• **ACTION ITEM**: Can you quote, word for word, every line from the first line of the records below through the line containing "0.006 | +0.0012 |", and nothing else?

• **RECORD EXTRACTS**:
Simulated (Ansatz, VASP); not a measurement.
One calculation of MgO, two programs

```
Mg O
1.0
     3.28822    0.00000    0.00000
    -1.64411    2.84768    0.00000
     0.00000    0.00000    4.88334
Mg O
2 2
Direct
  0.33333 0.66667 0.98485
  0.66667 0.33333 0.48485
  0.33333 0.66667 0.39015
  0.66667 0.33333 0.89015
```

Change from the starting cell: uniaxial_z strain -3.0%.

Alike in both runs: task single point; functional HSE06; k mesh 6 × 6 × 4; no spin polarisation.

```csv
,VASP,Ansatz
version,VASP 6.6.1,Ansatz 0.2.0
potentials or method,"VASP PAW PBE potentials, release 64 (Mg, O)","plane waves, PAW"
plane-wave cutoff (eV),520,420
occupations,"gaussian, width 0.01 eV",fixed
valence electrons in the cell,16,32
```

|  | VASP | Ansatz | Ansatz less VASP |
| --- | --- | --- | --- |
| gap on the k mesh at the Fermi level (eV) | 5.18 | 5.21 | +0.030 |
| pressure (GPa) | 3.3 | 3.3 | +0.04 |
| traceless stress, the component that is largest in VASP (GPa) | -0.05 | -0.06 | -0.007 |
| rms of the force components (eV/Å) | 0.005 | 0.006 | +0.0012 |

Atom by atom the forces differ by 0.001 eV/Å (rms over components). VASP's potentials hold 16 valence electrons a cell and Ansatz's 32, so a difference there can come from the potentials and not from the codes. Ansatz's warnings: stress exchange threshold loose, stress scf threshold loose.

• **EXERCISE ANSWER**:
Simulated (Ansatz, VASP); not a measurement.
One calculation of MgO, two programs

```
Mg O
1.0
     3.28822    0.00000    0.00000
    -1.64411    2.84768    0.00000
     0.00000    0.00000    4.88334
Mg O
2 2
Direct
  0.33333 0.66667 0.98485
  0.66667 0.33333 0.48485
  0.33333 0.66667 0.39015
  0.66667 0.33333 0.89015
```

Change from the starting cell: uniaxial_z strain -3.0%.

Alike in both runs: task single point; functional HSE06; k mesh 6 × 6 × 4; no spin polarisation.

```csv
,VASP,Ansatz
version,VASP 6.6.1,Ansatz 0.2.0
potentials or method,"VASP PAW PBE potentials, release 64 (Mg, O)","plane waves, PAW"
plane-wave cutoff (eV),520,420
occupations,"gaussian, width 0.01 eV",fixed
valence electrons in the cell,16,32
```

|  | VASP | Ansatz | Ansatz less VASP |
| --- | --- | --- | --- |
| gap on the k mesh at the Fermi level (eV) | 5.18 | 5.21 | +0.030 |
| pressure (GPa) | 3.3 | 3.3 | +0.04 |
| traceless stress, the component that is largest in VASP (GPa) | -0.05 | -0.06 | -0.007 |
| rms of the force components (eV/Å) | 0.005 | 0.006 | +0.0012 |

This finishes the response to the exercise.